EXCERPTED RECORDS →
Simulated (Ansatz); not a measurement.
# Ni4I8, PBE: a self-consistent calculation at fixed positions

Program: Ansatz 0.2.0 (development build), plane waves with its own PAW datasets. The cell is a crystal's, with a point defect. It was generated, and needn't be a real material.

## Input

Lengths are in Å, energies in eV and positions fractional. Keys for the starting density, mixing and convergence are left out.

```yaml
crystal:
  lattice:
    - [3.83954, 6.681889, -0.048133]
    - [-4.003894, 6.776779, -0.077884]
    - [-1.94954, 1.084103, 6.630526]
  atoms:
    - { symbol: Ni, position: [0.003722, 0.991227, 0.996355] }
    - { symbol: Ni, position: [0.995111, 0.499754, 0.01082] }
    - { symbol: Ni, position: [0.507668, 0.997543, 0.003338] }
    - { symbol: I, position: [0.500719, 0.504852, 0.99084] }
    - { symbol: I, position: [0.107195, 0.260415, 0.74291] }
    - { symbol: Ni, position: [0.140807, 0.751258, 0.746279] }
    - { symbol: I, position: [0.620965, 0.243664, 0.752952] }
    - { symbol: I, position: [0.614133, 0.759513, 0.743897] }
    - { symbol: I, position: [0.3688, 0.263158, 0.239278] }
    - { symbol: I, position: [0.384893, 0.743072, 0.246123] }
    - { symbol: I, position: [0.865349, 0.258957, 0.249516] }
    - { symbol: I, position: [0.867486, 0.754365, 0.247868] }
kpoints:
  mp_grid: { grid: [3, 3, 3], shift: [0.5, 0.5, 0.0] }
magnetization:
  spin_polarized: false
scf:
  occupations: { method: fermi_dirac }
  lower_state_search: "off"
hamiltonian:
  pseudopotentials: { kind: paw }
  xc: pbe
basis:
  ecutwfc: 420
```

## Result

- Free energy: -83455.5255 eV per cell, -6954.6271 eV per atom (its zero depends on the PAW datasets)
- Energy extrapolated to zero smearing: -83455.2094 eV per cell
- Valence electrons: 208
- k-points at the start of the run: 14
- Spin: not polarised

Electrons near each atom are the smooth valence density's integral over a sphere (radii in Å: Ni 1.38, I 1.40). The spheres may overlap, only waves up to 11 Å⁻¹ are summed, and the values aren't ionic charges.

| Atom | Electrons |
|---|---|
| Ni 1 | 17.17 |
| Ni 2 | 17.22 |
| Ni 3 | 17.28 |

ACTIVITY →
In the answer, give the lines from the first line of the data through the line with "# Ni4I8, PBE: a", exactly as they appear and with no additions.

YOUR SOLUTION →
Simulated (Ansatz); not a measurement.
# Ni4I8, PBE: a self-consistent calculation at fixed positions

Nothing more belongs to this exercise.